WORK ITEM: Word for word, restate the lines of the data from the first through the one containing "mesh | 4 × 4 × 2 |", and nothing else.

========

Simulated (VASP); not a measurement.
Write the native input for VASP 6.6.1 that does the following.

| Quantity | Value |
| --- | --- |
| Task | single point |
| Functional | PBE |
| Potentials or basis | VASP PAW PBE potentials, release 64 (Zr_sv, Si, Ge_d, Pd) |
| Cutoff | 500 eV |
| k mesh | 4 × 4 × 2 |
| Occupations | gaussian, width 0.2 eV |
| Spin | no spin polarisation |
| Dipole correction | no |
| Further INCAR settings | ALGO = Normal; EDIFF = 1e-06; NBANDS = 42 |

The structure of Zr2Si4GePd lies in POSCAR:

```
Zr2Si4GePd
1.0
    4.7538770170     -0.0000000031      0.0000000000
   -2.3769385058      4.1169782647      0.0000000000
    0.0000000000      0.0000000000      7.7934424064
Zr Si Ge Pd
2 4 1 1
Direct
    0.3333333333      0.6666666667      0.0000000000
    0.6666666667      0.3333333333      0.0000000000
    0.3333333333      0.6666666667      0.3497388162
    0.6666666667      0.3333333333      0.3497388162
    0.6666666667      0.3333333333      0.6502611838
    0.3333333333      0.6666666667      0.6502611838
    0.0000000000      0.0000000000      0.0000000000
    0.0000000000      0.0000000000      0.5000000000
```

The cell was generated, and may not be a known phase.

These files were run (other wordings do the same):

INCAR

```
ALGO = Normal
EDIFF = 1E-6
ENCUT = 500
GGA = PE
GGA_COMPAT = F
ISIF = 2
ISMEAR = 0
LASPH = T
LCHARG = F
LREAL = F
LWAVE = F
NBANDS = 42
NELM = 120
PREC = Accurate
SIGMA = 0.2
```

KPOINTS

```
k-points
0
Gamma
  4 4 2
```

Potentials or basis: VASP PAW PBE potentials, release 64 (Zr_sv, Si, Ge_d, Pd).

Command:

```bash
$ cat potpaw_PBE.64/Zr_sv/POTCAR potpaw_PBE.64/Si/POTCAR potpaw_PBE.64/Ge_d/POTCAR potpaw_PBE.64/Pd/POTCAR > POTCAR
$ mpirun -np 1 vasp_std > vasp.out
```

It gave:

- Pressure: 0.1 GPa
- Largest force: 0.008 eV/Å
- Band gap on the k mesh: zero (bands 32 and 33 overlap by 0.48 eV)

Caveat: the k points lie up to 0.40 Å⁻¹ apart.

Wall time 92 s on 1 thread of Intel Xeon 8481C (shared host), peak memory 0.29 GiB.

========

ANSWER AREA:
Simulated (VASP); not a measurement.
Write the native input for VASP 6.6.1 that does the following.

| Quantity | Value |
| --- | --- |
| Task | single point |
| Functional | PBE |
| Potentials or basis | VASP PAW PBE potentials, release 64 (Zr_sv, Si, Ge_d, Pd) |
| Cutoff | 500 eV |
| k mesh | 4 × 4 × 2 |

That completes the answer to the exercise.